# ASSIGNED TASK:
Among the lines of data below, reproduce only those from the one with "0.5 | 665 |" through the one with "0.8 | 340 |", exactly as they stand, both ends included.

# MATERIAL PROVIDED:
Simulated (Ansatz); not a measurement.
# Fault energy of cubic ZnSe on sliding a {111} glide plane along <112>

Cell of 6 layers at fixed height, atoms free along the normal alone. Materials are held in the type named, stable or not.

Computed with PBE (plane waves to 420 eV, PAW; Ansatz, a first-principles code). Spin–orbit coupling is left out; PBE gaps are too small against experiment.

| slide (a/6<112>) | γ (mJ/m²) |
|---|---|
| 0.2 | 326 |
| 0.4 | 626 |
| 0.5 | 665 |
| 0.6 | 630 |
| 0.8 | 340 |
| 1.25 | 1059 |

# ANSWER SPACE:
| 0.5 | 665 |
| 0.6 | 630 |
| 0.8 | 340 |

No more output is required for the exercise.